** DATA SHOWN follows **

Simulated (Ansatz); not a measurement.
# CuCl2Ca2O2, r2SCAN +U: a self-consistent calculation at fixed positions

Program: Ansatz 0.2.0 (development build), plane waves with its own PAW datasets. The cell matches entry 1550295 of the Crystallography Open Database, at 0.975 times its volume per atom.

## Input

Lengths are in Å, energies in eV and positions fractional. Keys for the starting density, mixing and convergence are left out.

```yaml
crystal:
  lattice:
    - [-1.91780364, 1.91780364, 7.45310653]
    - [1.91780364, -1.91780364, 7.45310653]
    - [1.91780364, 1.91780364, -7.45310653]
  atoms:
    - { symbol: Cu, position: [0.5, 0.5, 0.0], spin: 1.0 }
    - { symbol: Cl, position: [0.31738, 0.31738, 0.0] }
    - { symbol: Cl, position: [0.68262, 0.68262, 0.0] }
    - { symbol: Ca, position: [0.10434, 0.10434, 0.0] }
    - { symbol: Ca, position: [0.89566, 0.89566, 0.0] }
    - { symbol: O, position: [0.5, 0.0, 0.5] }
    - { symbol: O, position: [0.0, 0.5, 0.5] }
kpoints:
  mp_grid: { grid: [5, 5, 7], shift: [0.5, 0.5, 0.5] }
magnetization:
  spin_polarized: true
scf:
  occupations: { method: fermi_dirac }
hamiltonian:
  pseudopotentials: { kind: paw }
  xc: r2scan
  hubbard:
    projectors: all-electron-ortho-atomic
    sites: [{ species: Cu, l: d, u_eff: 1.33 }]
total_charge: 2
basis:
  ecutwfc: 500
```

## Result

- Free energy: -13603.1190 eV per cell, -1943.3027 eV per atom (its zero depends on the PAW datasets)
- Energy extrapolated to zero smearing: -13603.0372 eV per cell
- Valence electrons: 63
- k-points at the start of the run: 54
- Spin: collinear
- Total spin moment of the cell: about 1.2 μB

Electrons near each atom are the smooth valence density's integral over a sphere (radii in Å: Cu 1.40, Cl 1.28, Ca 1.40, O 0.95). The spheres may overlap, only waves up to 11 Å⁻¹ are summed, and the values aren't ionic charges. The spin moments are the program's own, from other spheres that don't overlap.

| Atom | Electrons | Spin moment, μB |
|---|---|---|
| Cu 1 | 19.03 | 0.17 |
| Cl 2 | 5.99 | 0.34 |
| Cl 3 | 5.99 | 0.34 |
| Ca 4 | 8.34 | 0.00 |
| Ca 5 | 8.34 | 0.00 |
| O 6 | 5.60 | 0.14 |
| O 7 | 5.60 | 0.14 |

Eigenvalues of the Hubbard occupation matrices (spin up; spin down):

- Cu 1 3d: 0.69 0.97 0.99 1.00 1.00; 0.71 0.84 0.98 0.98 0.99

** End of DATA SHOWN **

BRIEF: From the records above, copy out the line with "4 | 8.34 | 0.00 |", the line with "Eigenvalues of the", and every line between them, word for word.

TASK OUTPUT:
| Ca 4 | 8.34 | 0.00 |
| Ca 5 | 8.34 | 0.00 |
| O 6 | 5.60 | 0.14 |
| O 7 | 5.60 | 0.14 |

Eigenvalues of the Hubbard occupation matrices (spin up; spin down):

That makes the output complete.